--- GIVEN DATA ---
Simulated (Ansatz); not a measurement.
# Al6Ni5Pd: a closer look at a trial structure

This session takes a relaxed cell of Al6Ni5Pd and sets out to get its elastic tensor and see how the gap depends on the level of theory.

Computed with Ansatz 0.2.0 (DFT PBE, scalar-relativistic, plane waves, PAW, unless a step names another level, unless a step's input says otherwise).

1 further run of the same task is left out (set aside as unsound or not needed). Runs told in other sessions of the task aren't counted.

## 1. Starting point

--- EXERCISE ---
Exactly as they appear, please write out the lines from the opening of the listing above down to the line containing "1 further run", with both end lines included.

--- YOUR RESPONSE ---
Simulated (Ansatz); not a measurement.
# Al6Ni5Pd: a closer look at a trial structure

This session takes a relaxed cell of Al6Ni5Pd and sets out to get its elastic tensor and see how the gap depends on the level of theory.

Computed with Ansatz 0.2.0 (DFT PBE, scalar-relativistic, plane waves, PAW, unless a step names another level, unless a step's input says otherwise).

1 further run of the same task is left out (set aside as unsound or not needed). Runs told in other sessions of the task aren't counted.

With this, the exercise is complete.